**Extracted data**
....................

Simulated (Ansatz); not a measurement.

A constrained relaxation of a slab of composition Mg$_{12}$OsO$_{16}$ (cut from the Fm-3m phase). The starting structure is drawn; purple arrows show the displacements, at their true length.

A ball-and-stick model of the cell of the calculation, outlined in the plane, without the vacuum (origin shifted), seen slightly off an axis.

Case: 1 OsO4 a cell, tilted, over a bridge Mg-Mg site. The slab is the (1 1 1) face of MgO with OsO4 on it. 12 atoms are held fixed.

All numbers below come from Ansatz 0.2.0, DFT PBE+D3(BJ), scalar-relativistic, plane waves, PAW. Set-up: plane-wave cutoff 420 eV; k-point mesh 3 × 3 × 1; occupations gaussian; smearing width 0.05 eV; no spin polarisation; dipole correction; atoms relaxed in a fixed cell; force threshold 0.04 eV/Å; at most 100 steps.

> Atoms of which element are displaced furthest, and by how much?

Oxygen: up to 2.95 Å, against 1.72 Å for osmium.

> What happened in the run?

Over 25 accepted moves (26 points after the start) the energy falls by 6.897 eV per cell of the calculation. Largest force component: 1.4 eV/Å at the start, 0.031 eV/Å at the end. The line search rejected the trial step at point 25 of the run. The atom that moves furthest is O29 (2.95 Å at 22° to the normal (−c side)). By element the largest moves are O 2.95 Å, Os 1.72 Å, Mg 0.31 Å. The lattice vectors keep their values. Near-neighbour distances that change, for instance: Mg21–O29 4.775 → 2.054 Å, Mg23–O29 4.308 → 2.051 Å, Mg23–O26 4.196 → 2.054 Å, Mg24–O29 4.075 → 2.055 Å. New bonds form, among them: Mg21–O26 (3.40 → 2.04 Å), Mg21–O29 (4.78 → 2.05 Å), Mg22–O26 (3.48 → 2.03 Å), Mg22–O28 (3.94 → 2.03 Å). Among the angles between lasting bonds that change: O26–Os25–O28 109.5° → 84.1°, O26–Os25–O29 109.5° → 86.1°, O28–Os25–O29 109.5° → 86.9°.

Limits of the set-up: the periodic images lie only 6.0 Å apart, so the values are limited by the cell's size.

....................

Output, from the data above, the lines from the line with "Oxygen: up to" to the line with "in the run?" exactly as they stand, both ends included and nothing else.

**Response area**
Oxygen: up to 2.95 Å, against 1.72 Å for osmium.

> What happened in the run?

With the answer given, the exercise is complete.